----------

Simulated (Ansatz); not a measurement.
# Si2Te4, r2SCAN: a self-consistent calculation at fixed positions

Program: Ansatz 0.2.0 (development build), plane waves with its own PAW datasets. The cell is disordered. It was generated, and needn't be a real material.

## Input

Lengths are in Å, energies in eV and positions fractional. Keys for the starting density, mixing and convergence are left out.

----------

Your answer should be the full set of records above, restated exactly.

__EXERCISE ANSWER__
Simulated (Ansatz); not a measurement.
# Si2Te4, r2SCAN: a self-consistent calculation at fixed positions

Program: Ansatz 0.2.0 (development build), plane waves with its own PAW datasets. The cell is disordered. It was generated, and needn't be a real material.

## Input

Lengths are in Å, energies in eV and positions fractional. Keys for the starting density, mixing and convergence are left out.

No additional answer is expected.